§ **Requirement**:
Each of the entries below should be written out exactly as it reads.

§ **Provided records**:
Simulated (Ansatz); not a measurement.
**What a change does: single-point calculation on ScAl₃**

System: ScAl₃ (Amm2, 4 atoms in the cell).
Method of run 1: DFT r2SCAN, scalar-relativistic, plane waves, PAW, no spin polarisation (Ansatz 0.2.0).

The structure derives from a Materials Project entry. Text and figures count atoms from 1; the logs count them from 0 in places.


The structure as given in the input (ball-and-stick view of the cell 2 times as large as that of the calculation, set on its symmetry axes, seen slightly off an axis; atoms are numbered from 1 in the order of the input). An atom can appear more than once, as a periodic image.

§ **Solution**:
Simulated (Ansatz); not a measurement.
**What a change does: single-point calculation on ScAl₃**

System: ScAl₃ (Amm2, 4 atoms in the cell).
Method of run 1: DFT r2SCAN, scalar-relativistic, plane waves, PAW, no spin polarisation (Ansatz 0.2.0).

The structure derives from a Materials Project entry. Text and figures count atoms from 1; the logs count them from 0 in places.


The structure as given in the input (ball-and-stick view of the cell 2 times as large as that of the calculation, set on its symmetry axes, seen slightly off an axis; atoms are numbered from 1 in the order of the input). An atom can appear more than once, as a periodic image.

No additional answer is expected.